Work instruction: Transcribe exactly everything in the data below from the line containing "The geometry comes" down to the line containing "Hardware: 1 CPU thread, shared host.", both lines included and nothing further.

Supplied information:
• • •

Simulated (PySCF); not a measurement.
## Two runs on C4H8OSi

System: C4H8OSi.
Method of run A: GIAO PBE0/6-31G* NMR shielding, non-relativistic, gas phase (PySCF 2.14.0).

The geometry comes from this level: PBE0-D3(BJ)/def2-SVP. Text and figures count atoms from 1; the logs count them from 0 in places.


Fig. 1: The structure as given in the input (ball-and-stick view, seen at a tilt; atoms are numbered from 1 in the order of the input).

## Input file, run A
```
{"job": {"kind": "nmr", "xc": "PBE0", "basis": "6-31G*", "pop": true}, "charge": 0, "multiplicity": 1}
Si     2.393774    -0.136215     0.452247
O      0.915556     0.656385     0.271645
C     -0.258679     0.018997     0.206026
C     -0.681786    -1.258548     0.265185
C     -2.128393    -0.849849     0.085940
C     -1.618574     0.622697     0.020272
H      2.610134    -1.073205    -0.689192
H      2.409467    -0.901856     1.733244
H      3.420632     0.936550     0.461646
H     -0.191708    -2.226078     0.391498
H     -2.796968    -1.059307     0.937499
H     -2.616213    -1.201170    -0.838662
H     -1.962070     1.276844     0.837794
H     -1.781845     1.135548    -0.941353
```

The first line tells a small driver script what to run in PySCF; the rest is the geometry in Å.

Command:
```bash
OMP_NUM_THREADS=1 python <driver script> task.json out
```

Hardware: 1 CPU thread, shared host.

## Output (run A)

• • •

Worked solution:
The geometry comes from this level: PBE0-D3(BJ)/def2-SVP. Text and figures count atoms from 1; the logs count them from 0 in places.


Fig. 1: The structure as given in the input (ball-and-stick view, seen at a tilt; atoms are numbered from 1 in the order of the input).

## Input file, run A
```
{"job": {"kind": "nmr", "xc": "PBE0", "basis": "6-31G*", "pop": true}, "charge": 0, "multiplicity": 1}
Si     2.393774    -0.136215     0.452247
O      0.915556     0.656385     0.271645
C     -0.258679     0.018997     0.206026
C     -0.681786    -1.258548     0.265185
C     -2.128393    -0.849849     0.085940
C     -1.618574     0.622697     0.020272
H      2.610134    -1.073205    -0.689192
H      2.409467    -0.901856     1.733244
H      3.420632     0.936550     0.461646
H     -0.191708    -2.226078     0.391498
H     -2.796968    -1.059307     0.937499
H     -2.616213    -1.201170    -0.838662
H     -1.962070     1.276844     0.837794
H     -1.781845     1.135548    -0.941353
```

The first line tells a small driver script what to run in PySCF; the rest is the geometry in Å.

Command:
```bash
OMP_NUM_THREADS=1 python <driver script> task.json out
```

Hardware: 1 CPU thread, shared host.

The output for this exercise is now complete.